Extracted data:
╔══
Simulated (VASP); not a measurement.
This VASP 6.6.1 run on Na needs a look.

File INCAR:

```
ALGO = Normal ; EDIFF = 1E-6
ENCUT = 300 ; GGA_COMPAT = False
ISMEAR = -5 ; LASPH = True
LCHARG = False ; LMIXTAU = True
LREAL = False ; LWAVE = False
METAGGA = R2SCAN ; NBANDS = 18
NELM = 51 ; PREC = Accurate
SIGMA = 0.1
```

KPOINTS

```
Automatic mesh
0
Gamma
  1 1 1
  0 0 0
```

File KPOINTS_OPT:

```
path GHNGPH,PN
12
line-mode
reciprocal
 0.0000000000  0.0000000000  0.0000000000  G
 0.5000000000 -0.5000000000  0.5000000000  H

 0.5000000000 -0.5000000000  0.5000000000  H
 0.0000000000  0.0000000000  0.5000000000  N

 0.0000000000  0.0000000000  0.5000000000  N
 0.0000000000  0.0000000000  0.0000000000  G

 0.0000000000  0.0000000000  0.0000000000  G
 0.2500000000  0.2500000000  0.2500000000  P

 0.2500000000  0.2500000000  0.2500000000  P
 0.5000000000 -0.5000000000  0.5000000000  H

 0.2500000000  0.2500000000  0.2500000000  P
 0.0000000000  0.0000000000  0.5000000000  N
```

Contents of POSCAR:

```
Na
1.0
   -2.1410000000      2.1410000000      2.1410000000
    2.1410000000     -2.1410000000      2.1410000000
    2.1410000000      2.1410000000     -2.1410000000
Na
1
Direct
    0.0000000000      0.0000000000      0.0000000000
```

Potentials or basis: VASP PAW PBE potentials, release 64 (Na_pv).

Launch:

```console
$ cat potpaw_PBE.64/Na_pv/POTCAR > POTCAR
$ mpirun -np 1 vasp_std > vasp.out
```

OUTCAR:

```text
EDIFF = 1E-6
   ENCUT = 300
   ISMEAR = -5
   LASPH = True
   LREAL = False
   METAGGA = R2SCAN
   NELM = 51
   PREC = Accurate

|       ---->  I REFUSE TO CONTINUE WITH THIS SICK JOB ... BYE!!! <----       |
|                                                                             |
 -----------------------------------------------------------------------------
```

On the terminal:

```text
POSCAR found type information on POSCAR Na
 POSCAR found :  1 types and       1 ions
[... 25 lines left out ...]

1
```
╚══

Required action: From the first line of the records through the line with "Potentials or basis: VASP", retype everything word for word, including both ends.

Expected answer:
Simulated (VASP); not a measurement.
This VASP 6.6.1 run on Na needs a look.

File INCAR:

```
ALGO = Normal ; EDIFF = 1E-6
ENCUT = 300 ; GGA_COMPAT = False
ISMEAR = -5 ; LASPH = True
LCHARG = False ; LMIXTAU = True
LREAL = False ; LWAVE = False
METAGGA = R2SCAN ; NBANDS = 18
NELM = 51 ; PREC = Accurate
SIGMA = 0.1
```

KPOINTS

```
Automatic mesh
0
Gamma
  1 1 1
  0 0 0
```

File KPOINTS_OPT:

```
path GHNGPH,PN
12
line-mode
reciprocal
 0.0000000000  0.0000000000  0.0000000000  G
 0.5000000000 -0.5000000000  0.5000000000  H

 0.5000000000 -0.5000000000  0.5000000000  H
 0.0000000000  0.0000000000  0.5000000000  N

 0.0000000000  0.0000000000  0.5000000000  N
 0.0000000000  0.0000000000  0.0000000000  G

 0.0000000000  0.0000000000  0.0000000000  G
 0.2500000000  0.2500000000  0.2500000000  P

 0.2500000000  0.2500000000  0.2500000000  P
 0.5000000000 -0.5000000000  0.5000000000  H

 0.2500000000  0.2500000000  0.2500000000  P
 0.0000000000  0.0000000000  0.5000000000  N
```

Contents of POSCAR:

```
Na
1.0
   -2.1410000000      2.1410000000      2.1410000000
    2.1410000000     -2.1410000000      2.1410000000
    2.1410000000      2.1410000000     -2.1410000000
Na
1
Direct
    0.0000000000      0.0000000000      0.0000000000
```

Potentials or basis: VASP PAW PBE potentials, release 64 (Na_pv).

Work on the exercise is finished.